RECORD EXTRACTS:
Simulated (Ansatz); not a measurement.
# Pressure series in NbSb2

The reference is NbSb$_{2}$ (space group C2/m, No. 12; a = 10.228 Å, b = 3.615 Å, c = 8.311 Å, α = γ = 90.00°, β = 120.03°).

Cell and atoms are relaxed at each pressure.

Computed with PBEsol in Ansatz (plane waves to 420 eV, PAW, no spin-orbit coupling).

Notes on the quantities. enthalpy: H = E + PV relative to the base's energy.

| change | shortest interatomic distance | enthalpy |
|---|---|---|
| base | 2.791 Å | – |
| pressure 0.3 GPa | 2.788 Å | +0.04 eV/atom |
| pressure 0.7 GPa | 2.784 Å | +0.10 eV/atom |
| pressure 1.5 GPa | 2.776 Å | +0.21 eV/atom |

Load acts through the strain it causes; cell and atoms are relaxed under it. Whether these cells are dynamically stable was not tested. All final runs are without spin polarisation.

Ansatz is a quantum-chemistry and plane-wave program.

ACTION ITEM:
Without changing anything, quote the lines from the top of the data to the line that contains "Load acts through", including that line.

EXERCISE ANSWER:
Simulated (Ansatz); not a measurement.
# Pressure series in NbSb2

The reference is NbSb$_{2}$ (space group C2/m, No. 12; a = 10.228 Å, b = 3.615 Å, c = 8.311 Å, α = γ = 90.00°, β = 120.03°).

Cell and atoms are relaxed at each pressure.

Computed with PBEsol in Ansatz (plane waves to 420 eV, PAW, no spin-orbit coupling).

Notes on the quantities. enthalpy: H = E + PV relative to the base's energy.

| change | shortest interatomic distance | enthalpy |
|---|---|---|
| base | 2.791 Å | – |
| pressure 0.3 GPa | 2.788 Å | +0.04 eV/atom |
| pressure 0.7 GPa | 2.784 Å | +0.10 eV/atom |
| pressure 1.5 GPa | 2.776 Å | +0.21 eV/atom |

Load acts through the strain it causes; cell and atoms are relaxed under it. Whether these cells are dynamically stable was not tested. All final runs are without spin polarisation.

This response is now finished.